#### EXERCISE:
For this exercise, repeat every line of the material exactly.

------
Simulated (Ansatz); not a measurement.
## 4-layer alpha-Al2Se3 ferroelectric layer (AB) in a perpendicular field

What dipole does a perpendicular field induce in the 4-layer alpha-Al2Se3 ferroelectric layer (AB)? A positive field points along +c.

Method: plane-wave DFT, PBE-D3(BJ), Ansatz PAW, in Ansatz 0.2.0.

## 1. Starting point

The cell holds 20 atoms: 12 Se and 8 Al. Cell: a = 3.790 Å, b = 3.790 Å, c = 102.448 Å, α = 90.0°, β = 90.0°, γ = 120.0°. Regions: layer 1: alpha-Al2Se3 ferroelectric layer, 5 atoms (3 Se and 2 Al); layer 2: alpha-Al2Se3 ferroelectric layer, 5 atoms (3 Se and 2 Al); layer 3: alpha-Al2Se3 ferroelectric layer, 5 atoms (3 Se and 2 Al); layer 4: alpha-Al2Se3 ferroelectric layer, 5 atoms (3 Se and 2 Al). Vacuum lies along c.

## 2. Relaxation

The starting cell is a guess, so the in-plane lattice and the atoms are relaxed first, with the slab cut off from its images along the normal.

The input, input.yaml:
------

#### PROBLEM SOLUTION:
Simulated (Ansatz); not a measurement.
## 4-layer alpha-Al2Se3 ferroelectric layer (AB) in a perpendicular field

What dipole does a perpendicular field induce in the 4-layer alpha-Al2Se3 ferroelectric layer (AB)? A positive field points along +c.

Method: plane-wave DFT, PBE-D3(BJ), Ansatz PAW, in Ansatz 0.2.0.

## 1. Starting point

The cell holds 20 atoms: 12 Se and 8 Al. Cell: a = 3.790 Å, b = 3.790 Å, c = 102.448 Å, α = 90.0°, β = 90.0°, γ = 120.0°. Regions: layer 1: alpha-Al2Se3 ferroelectric layer, 5 atoms (3 Se and 2 Al); layer 2: alpha-Al2Se3 ferroelectric layer, 5 atoms (3 Se and 2 Al); layer 3: alpha-Al2Se3 ferroelectric layer, 5 atoms (3 Se and 2 Al); layer 4: alpha-Al2Se3 ferroelectric layer, 5 atoms (3 Se and 2 Al). Vacuum lies along c.

## 2. Relaxation

The starting cell is a guess, so the in-plane lattice and the atoms are relaxed first, with the slab cut off from its images along the normal.

The input, input.yaml:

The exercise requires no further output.